> The data:
• • • • •

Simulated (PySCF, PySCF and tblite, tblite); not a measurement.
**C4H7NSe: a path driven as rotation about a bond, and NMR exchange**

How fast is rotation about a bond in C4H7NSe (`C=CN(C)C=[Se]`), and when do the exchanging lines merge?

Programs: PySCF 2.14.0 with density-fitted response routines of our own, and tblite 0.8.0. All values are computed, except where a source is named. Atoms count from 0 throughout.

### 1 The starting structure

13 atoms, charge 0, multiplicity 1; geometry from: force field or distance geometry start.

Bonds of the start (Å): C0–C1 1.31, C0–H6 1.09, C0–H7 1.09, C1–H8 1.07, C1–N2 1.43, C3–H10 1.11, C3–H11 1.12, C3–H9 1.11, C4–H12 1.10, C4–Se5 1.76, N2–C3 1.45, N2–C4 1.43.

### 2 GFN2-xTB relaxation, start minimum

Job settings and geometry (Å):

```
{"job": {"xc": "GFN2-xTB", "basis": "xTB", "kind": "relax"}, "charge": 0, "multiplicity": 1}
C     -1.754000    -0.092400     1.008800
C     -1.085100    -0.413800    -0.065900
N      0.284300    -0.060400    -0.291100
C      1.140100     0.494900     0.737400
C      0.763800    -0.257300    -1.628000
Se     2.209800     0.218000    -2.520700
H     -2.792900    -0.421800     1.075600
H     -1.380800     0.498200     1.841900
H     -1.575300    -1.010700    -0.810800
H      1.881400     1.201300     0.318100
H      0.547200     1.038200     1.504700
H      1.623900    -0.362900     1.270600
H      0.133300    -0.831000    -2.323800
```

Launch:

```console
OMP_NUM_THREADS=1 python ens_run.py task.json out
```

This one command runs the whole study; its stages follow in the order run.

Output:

• • • • •

> Exercise:
Could you return the complete set of entries exactly?

> Your response:
Simulated (PySCF, PySCF and tblite, tblite); not a measurement.
**C4H7NSe: a path driven as rotation about a bond, and NMR exchange**

How fast is rotation about a bond in C4H7NSe (`C=CN(C)C=[Se]`), and when do the exchanging lines merge?

Programs: PySCF 2.14.0 with density-fitted response routines of our own, and tblite 0.8.0. All values are computed, except where a source is named. Atoms count from 0 throughout.

### 1 The starting structure

13 atoms, charge 0, multiplicity 1; geometry from: force field or distance geometry start.

Bonds of the start (Å): C0–C1 1.31, C0–H6 1.09, C0–H7 1.09, C1–H8 1.07, C1–N2 1.43, C3–H10 1.11, C3–H11 1.12, C3–H9 1.11, C4–H12 1.10, C4–Se5 1.76, N2–C3 1.45, N2–C4 1.43.

### 2 GFN2-xTB relaxation, start minimum

Job settings and geometry (Å):

```
{"job": {"xc": "GFN2-xTB", "basis": "xTB", "kind": "relax"}, "charge": 0, "multiplicity": 1}
C     -1.754000    -0.092400     1.008800
C     -1.085100    -0.413800    -0.065900
N      0.284300    -0.060400    -0.291100
C      1.140100     0.494900     0.737400
C      0.763800    -0.257300    -1.628000
Se     2.209800     0.218000    -2.520700
H     -2.792900    -0.421800     1.075600
H     -1.380800     0.498200     1.841900
H     -1.575300    -1.010700    -0.810800
H      1.881400     1.201300     0.318100
H      0.547200     1.038200     1.504700
H      1.623900    -0.362900     1.270600
H      0.133300    -0.831000    -2.323800
```

Launch:

```console
OMP_NUM_THREADS=1 python ens_run.py task.json out
```

This one command runs the whole study; its stages follow in the order run.

Output:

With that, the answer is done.